From top to bottom, each entry below must be reproduced exactly.

<<<<

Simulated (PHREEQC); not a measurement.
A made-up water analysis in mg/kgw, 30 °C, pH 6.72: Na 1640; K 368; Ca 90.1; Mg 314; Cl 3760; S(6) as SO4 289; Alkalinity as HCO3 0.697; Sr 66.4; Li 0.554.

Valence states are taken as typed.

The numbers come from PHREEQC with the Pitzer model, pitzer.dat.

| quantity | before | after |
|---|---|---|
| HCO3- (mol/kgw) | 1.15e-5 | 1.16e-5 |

>>>>

Your solution:
Simulated (PHREEQC); not a measurement.
A made-up water analysis in mg/kgw, 30 °C, pH 6.72: Na 1640; K 368; Ca 90.1; Mg 314; Cl 3760; S(6) as SO4 289; Alkalinity as HCO3 0.697; Sr 66.4; Li 0.554.

Valence states are taken as typed.

The numbers come from PHREEQC with the Pitzer model, pitzer.dat.

| quantity | before | after |
|---|---|---|
| HCO3- (mol/kgw) | 1.15e-5 | 1.16e-5 |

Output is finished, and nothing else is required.